• Requirement: Each line from the start of the listing below through the line containing "Method: DFT PBEsol, scalar-relativistic, plane" should be reproduced exactly, with no others.

Start of Information supplied

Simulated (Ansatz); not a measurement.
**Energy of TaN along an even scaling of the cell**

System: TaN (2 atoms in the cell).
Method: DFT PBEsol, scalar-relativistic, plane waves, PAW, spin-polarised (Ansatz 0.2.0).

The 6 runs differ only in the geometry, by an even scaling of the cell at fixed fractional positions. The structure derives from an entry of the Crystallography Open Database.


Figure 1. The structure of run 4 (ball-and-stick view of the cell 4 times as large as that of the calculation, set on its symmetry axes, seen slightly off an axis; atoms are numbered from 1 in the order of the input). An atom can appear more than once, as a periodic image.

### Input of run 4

End of Information supplied

• Task result:
Simulated (Ansatz); not a measurement.
**Energy of TaN along an even scaling of the cell**

System: TaN (2 atoms in the cell).
Method: DFT PBEsol, scalar-relativistic, plane waves, PAW, spin-polarised (Ansatz 0.2.0).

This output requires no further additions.